→ ASSIGNED TASK:
Could you write out the lines below exactly, beginning with the first and finishing with the one that contains "Symmetry: Cmcm, No."?

→ DATASET EXCERPTS:
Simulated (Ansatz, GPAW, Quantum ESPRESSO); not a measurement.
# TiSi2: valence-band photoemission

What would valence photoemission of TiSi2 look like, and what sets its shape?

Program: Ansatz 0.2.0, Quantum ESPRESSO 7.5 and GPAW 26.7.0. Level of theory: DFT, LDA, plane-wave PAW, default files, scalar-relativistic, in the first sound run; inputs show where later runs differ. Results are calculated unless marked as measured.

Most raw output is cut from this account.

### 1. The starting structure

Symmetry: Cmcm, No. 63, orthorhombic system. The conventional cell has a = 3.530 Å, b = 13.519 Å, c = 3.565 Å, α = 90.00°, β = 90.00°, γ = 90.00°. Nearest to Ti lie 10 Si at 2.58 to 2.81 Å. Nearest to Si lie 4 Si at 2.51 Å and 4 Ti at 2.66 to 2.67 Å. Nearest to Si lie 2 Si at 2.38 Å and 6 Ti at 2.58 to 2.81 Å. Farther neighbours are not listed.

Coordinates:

→ TASK RESPONSE:
Simulated (Ansatz, GPAW, Quantum ESPRESSO); not a measurement.
# TiSi2: valence-band photoemission

What would valence photoemission of TiSi2 look like, and what sets its shape?

Program: Ansatz 0.2.0, Quantum ESPRESSO 7.5 and GPAW 26.7.0. Level of theory: DFT, LDA, plane-wave PAW, default files, scalar-relativistic, in the first sound run; inputs show where later runs differ. Results are calculated unless marked as measured.

Most raw output is cut from this account.

### 1. The starting structure

Symmetry: Cmcm, No. 63, orthorhombic system. The conventional cell has a = 3.530 Å, b = 13.519 Å, c = 3.565 Å, α = 90.00°, β = 90.00°, γ = 90.00°. Nearest to Ti lie 10 Si at 2.58 to 2.81 Å. Nearest to Si lie 4 Si at 2.51 Å and 4 Ti at 2.66 to 2.67 Å. Nearest to Si lie 2 Si at 2.38 Å and 6 Ti at 2.58 to 2.81 Å. Farther neighbours are not listed.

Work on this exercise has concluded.